*** Records shown ***

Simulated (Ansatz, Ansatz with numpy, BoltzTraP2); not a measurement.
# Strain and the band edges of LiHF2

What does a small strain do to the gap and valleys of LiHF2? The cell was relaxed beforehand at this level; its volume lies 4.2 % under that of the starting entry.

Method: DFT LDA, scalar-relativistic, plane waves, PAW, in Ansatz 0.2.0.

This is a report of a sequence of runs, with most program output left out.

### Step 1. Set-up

*** End of Records shown ***

Assignment
Your answer should contain every entry, transcribed exactly.

Answer space
Simulated (Ansatz, Ansatz with numpy, BoltzTraP2); not a measurement.
# Strain and the band edges of LiHF2

What does a small strain do to the gap and valleys of LiHF2? The cell was relaxed beforehand at this level; its volume lies 4.2 % under that of the starting entry.

Method: DFT LDA, scalar-relativistic, plane waves, PAW, in Ansatz 0.2.0.

This is a report of a sequence of runs, with most program output left out.

### Step 1. Set-up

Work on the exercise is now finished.